» **Source data**:
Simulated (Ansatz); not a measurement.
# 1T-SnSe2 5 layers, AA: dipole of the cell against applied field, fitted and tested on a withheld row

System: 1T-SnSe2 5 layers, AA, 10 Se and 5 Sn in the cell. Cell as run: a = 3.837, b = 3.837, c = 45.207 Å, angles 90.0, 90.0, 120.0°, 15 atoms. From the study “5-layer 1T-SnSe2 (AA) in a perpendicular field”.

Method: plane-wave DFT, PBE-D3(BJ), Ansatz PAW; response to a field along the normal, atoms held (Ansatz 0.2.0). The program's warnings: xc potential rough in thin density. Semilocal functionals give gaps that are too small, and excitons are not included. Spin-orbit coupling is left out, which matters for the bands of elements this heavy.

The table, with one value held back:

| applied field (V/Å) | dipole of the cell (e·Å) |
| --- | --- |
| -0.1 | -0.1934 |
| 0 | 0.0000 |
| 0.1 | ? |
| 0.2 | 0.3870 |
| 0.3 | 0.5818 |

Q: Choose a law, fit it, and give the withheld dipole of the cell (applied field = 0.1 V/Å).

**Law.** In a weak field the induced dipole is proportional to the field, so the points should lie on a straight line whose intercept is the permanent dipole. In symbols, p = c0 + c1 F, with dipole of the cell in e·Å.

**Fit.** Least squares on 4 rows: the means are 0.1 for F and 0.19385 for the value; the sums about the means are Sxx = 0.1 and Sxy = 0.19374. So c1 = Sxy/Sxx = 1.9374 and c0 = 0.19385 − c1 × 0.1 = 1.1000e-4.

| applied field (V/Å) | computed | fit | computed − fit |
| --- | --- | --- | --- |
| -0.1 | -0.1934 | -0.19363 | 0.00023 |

» **Exercise**:
Please print the data above exactly as it appears.

» **Result**:
Simulated (Ansatz); not a measurement.
# 1T-SnSe2 5 layers, AA: dipole of the cell against applied field, fitted and tested on a withheld row

System: 1T-SnSe2 5 layers, AA, 10 Se and 5 Sn in the cell. Cell as run: a = 3.837, b = 3.837, c = 45.207 Å, angles 90.0, 90.0, 120.0°, 15 atoms. From the study “5-layer 1T-SnSe2 (AA) in a perpendicular field”.

Method: plane-wave DFT, PBE-D3(BJ), Ansatz PAW; response to a field along the normal, atoms held (Ansatz 0.2.0). The program's warnings: xc potential rough in thin density. Semilocal functionals give gaps that are too small, and excitons are not included. Spin-orbit coupling is left out, which matters for the bands of elements this heavy.

The table, with one value held back:

| applied field (V/Å) | dipole of the cell (e·Å) |
| --- | --- |
| -0.1 | -0.1934 |
| 0 | 0.0000 |
| 0.1 | ? |
| 0.2 | 0.3870 |
| 0.3 | 0.5818 |

Q: Choose a law, fit it, and give the withheld dipole of the cell (applied field = 0.1 V/Å).

**Law.** In a weak field the induced dipole is proportional to the field, so the points should lie on a straight line whose intercept is the permanent dipole. In symbols, p = c0 + c1 F, with dipole of the cell in e·Å.

**Fit.** Least squares on 4 rows: the means are 0.1 for F and 0.19385 for the value; the sums about the means are Sxx = 0.1 and Sxy = 0.19374. So c1 = Sxy/Sxx = 1.9374 and c0 = 0.19385 − c1 × 0.1 = 1.1000e-4.

| applied field (V/Å) | computed | fit | computed − fit |
| --- | --- | --- | --- |
| -0.1 | -0.1934 | -0.19363 | 0.00023 |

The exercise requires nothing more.